Raw data |
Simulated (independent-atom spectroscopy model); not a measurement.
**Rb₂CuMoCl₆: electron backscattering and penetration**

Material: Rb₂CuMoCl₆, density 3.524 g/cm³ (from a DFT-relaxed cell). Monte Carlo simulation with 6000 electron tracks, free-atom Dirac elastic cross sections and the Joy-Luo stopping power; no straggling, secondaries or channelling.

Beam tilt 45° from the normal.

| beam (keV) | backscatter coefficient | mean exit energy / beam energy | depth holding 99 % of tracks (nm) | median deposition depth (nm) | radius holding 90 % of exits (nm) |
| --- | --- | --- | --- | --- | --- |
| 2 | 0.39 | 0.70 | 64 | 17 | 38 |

Requirement | Give back the records above, character for character.

Response box |
Simulated (independent-atom spectroscopy model); not a measurement.
**Rb₂CuMoCl₆: electron backscattering and penetration**

Material: Rb₂CuMoCl₆, density 3.524 g/cm³ (from a DFT-relaxed cell). Monte Carlo simulation with 6000 electron tracks, free-atom Dirac elastic cross sections and the Joy-Luo stopping power; no straggling, secondaries or channelling.

Beam tilt 45° from the normal.

| beam (keV) | backscatter coefficient | mean exit energy / beam energy | depth holding 99 % of tracks (nm) | median deposition depth (nm) | radius holding 90 % of exits (nm) |
| --- | --- | --- | --- | --- | --- |
| 2 | 0.39 | 0.70 | 64 | 17 | 38 |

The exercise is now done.